Beginning with the first line, transcribe the entries below exactly through the line containing "The zero of", inclusive.

◇ ◇ ◇ ◇ ◇ ◇ ◇

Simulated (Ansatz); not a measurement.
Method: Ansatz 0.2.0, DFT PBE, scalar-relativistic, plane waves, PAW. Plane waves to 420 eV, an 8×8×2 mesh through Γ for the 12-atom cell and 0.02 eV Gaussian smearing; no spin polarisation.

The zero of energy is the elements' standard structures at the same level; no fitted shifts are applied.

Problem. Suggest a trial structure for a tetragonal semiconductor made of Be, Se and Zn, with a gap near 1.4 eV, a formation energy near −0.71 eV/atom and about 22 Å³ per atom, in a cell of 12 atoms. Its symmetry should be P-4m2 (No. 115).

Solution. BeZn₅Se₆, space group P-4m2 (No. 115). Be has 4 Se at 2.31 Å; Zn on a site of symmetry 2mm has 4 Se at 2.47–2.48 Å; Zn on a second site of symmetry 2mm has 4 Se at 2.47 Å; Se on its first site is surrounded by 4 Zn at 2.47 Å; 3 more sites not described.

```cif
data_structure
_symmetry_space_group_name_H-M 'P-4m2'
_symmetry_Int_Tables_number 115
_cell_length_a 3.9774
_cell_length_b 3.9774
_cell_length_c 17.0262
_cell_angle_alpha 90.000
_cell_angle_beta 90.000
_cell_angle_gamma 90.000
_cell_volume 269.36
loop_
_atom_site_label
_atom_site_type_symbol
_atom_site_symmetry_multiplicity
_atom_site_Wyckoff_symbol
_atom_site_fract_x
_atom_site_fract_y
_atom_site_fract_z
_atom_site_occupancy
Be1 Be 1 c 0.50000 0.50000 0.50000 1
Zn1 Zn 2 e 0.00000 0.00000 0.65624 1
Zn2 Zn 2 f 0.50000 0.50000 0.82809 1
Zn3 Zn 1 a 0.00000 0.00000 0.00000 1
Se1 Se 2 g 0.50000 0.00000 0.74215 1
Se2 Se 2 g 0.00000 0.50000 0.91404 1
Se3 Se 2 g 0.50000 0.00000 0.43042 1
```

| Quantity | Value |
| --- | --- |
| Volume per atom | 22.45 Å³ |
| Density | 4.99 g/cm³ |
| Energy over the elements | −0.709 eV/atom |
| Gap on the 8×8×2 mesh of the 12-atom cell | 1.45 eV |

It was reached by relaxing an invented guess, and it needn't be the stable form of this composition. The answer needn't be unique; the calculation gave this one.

◇ ◇ ◇ ◇ ◇ ◇ ◇

*Exercise output*:
Simulated (Ansatz); not a measurement.
Method: Ansatz 0.2.0, DFT PBE, scalar-relativistic, plane waves, PAW. Plane waves to 420 eV, an 8×8×2 mesh through Γ for the 12-atom cell and 0.02 eV Gaussian smearing; no spin polarisation.

The zero of energy is the elements' standard structures at the same level; no fitted shifts are applied.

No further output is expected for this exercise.